★ ★ ★ ★ ★

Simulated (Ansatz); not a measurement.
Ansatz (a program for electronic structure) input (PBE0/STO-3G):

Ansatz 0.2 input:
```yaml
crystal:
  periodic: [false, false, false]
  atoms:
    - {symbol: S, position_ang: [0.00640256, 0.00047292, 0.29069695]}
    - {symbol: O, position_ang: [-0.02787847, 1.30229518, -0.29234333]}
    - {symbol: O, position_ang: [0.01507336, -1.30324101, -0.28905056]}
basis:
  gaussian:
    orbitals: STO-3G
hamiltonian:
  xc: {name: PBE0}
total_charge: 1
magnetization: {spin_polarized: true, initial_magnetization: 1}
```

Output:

★ ★ ★ ★ ★

Copy out the material above in full so that every line matches the original.

* _Answer box_
Simulated (Ansatz); not a measurement.
Ansatz (a program for electronic structure) input (PBE0/STO-3G):

Ansatz 0.2 input:
```yaml
crystal:
  periodic: [false, false, false]
  atoms:
    - {symbol: S, position_ang: [0.00640256, 0.00047292, 0.29069695]}
    - {symbol: O, position_ang: [-0.02787847, 1.30229518, -0.29234333]}
    - {symbol: O, position_ang: [0.01507336, -1.30324101, -0.28905056]}
basis:
  gaussian:
    orbitals: STO-3G
hamiltonian:
  xc: {name: PBE0}
total_charge: 1
magnetization: {spin_polarized: true, initial_magnetization: 1}
```

Output:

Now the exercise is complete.